** RECORD SET follows **
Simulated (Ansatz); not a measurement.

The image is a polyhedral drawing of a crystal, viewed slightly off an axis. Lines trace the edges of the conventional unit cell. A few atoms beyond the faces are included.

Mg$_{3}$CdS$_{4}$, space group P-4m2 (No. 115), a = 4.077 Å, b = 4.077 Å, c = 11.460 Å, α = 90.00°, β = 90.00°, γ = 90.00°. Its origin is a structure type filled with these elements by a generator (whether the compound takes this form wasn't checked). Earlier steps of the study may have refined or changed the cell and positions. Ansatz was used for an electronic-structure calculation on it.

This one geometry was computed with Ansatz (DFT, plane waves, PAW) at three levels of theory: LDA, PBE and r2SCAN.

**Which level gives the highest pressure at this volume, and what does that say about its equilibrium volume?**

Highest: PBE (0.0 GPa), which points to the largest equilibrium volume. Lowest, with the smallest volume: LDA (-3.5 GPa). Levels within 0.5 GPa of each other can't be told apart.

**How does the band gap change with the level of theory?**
** End of RECORD SET **

WORK TASK:
Copy the records above faithfully. Begin at their first line, end at the line containing "Highest: PBE (0.0", and include nothing else.

TASK SOLUTION:
Simulated (Ansatz); not a measurement.

The image is a polyhedral drawing of a crystal, viewed slightly off an axis. Lines trace the edges of the conventional unit cell. A few atoms beyond the faces are included.

Mg$_{3}$CdS$_{4}$, space group P-4m2 (No. 115), a = 4.077 Å, b = 4.077 Å, c = 11.460 Å, α = 90.00°, β = 90.00°, γ = 90.00°. Its origin is a structure type filled with these elements by a generator (whether the compound takes this form wasn't checked). Earlier steps of the study may have refined or changed the cell and positions. Ansatz was used for an electronic-structure calculation on it.

This one geometry was computed with Ansatz (DFT, plane waves, PAW) at three levels of theory: LDA, PBE and r2SCAN.

**Which level gives the highest pressure at this volume, and what does that say about its equilibrium volume?**

Highest: PBE (0.0 GPa), which points to the largest equilibrium volume. Lowest, with the smallest volume: LDA (-3.5 GPa). Levels within 0.5 GPa of each other can't be told apart.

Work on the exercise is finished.